§ **Work request**:
Print all the data, keeping every line exactly as it is.

────────────────

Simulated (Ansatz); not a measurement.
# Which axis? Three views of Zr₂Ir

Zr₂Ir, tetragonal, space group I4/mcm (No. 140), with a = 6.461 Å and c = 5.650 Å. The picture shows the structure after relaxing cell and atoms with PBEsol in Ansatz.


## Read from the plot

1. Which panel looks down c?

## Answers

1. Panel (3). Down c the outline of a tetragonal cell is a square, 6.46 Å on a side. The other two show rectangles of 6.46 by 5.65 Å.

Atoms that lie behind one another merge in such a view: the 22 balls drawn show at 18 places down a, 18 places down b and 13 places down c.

────────────────

§ **Problem solution**:
Simulated (Ansatz); not a measurement.
# Which axis? Three views of Zr₂Ir

Zr₂Ir, tetragonal, space group I4/mcm (No. 140), with a = 6.461 Å and c = 5.650 Å. The picture shows the structure after relaxing cell and atoms with PBEsol in Ansatz.


## Read from the plot

1. Which panel looks down c?

## Answers

1. Panel (3). Down c the outline of a tetragonal cell is a square, 6.46 Å on a side. The other two show rectangles of 6.46 by 5.65 Å.

Atoms that lie behind one another merge in such a view: the 22 balls drawn show at 18 places down a, 18 places down b and 13 places down c.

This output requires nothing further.